→ **Work instruction**
From the entries that follow, reproduce exactly and only the lines from the line with "- LDA (Ansatz, an" to the line with "Cutoffs differ between", endpoints included.

+---+
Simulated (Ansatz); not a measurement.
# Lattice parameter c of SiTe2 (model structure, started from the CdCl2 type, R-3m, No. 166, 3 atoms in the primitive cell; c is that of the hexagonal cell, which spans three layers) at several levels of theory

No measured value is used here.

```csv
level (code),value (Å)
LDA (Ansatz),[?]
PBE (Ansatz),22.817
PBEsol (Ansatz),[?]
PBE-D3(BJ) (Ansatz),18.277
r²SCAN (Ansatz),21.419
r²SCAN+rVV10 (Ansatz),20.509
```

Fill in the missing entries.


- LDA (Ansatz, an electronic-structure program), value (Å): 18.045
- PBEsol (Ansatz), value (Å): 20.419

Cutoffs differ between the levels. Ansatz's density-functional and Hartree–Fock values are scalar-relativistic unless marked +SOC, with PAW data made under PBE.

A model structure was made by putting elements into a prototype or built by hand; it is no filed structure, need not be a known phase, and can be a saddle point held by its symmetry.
+---+

→ **Exercise result**
- LDA (Ansatz, an electronic-structure program), value (Å): 18.045
- PBEsol (Ansatz), value (Å): 20.419

Cutoffs differ between the levels. Ansatz's density-functional and Hartree–Fock values are scalar-relativistic unless marked +SOC, with PAW data made under PBE.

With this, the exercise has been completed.